• _Task item_
Your output should consist of the data, copied exactly.

• _Entries shown_
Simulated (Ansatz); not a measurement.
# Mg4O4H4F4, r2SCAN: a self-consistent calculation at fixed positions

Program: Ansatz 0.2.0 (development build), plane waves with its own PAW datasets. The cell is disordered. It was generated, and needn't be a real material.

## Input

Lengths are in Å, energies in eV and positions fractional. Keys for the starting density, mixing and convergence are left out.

• _Exercise output_
Simulated (Ansatz); not a measurement.
# Mg4O4H4F4, r2SCAN: a self-consistent calculation at fixed positions

Program: Ansatz 0.2.0 (development build), plane waves with its own PAW datasets. The cell is disordered. It was generated, and needn't be a real material.

## Input

Lengths are in Å, energies in eV and positions fractional. Keys for the starting density, mixing and convergence are left out.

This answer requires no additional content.